Listed records section start

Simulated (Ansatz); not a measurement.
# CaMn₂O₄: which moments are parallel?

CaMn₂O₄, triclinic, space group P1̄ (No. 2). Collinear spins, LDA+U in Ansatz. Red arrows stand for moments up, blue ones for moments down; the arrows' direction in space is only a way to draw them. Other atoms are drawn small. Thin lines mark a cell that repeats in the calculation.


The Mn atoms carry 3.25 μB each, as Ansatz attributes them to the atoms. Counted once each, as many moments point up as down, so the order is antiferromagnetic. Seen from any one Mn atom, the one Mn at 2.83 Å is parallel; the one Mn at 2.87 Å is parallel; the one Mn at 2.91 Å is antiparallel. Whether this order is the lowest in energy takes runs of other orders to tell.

Listed records section end

Assigned task
Retype the material above, character for character.

Reply
Simulated (Ansatz); not a measurement.
# CaMn₂O₄: which moments are parallel?

CaMn₂O₄, triclinic, space group P1̄ (No. 2). Collinear spins, LDA+U in Ansatz. Red arrows stand for moments up, blue ones for moments down; the arrows' direction in space is only a way to draw them. Other atoms are drawn small. Thin lines mark a cell that repeats in the calculation.


The Mn atoms carry 3.25 μB each, as Ansatz attributes them to the atoms. Counted once each, as many moments point up as down, so the order is antiferromagnetic. Seen from any one Mn atom, the one Mn at 2.83 Å is parallel; the one Mn at 2.87 Å is parallel; the one Mn at 2.91 Å is antiparallel. Whether this order is the lowest in energy takes runs of other orders to tell.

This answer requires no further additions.